* **Work task**:
Up to and including the line that contains "Ionic steps (each", write out each line of the material from its first line, exactly.

---------------

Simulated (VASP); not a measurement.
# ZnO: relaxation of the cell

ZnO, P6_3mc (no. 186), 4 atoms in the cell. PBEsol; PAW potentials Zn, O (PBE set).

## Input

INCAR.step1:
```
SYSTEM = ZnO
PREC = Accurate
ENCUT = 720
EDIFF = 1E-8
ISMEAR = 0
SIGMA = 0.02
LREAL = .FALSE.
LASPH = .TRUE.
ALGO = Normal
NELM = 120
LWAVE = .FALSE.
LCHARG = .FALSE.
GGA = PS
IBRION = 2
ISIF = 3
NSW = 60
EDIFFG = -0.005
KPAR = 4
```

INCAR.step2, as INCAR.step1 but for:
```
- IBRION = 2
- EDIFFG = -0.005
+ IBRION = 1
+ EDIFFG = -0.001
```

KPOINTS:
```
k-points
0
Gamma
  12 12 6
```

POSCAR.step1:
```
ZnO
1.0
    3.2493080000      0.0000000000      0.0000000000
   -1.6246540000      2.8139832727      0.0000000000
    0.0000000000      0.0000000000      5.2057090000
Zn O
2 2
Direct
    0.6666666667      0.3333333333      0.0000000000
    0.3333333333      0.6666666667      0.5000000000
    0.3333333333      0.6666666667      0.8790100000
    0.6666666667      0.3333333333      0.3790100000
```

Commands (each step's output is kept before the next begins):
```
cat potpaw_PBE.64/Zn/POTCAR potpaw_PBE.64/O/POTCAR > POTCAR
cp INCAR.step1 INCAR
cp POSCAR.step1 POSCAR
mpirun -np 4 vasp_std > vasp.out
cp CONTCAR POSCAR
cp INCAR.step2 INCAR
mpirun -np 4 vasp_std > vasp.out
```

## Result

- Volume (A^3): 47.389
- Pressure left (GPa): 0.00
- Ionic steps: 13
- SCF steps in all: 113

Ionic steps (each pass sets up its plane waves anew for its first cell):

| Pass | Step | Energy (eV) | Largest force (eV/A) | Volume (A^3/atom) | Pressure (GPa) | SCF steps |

---------------

* **Task answer**:
Simulated (VASP); not a measurement.
# ZnO: relaxation of the cell

ZnO, P6_3mc (no. 186), 4 atoms in the cell. PBEsol; PAW potentials Zn, O (PBE set).

## Input

INCAR.step1:
```
SYSTEM = ZnO
PREC = Accurate
ENCUT = 720
EDIFF = 1E-8
ISMEAR = 0
SIGMA = 0.02
LREAL = .FALSE.
LASPH = .TRUE.
ALGO = Normal
NELM = 120
LWAVE = .FALSE.
LCHARG = .FALSE.
GGA = PS
IBRION = 2
ISIF = 3
NSW = 60
EDIFFG = -0.005
KPAR = 4
```

INCAR.step2, as INCAR.step1 but for:
```
- IBRION = 2
- EDIFFG = -0.005
+ IBRION = 1
+ EDIFFG = -0.001
```

KPOINTS:
```
k-points
0
Gamma
  12 12 6
```

POSCAR.step1:
```
ZnO
1.0
    3.2493080000      0.0000000000      0.0000000000
   -1.6246540000      2.8139832727      0.0000000000
    0.0000000000      0.0000000000      5.2057090000
Zn O
2 2
Direct
    0.6666666667      0.3333333333      0.0000000000
    0.3333333333      0.6666666667      0.5000000000
    0.3333333333      0.6666666667      0.8790100000
    0.6666666667      0.3333333333      0.3790100000
```

Commands (each step's output is kept before the next begins):
```
cat potpaw_PBE.64/Zn/POTCAR potpaw_PBE.64/O/POTCAR > POTCAR
cp INCAR.step1 INCAR
cp POSCAR.step1 POSCAR
mpirun -np 4 vasp_std > vasp.out
cp CONTCAR POSCAR
cp INCAR.step2 INCAR
mpirun -np 4 vasp_std > vasp.out
```

## Result

- Volume (A^3): 47.389
- Pressure left (GPa): 0.00
- Ionic steps: 13
- SCF steps in all: 113

Ionic steps (each pass sets up its plane waves anew for its first cell):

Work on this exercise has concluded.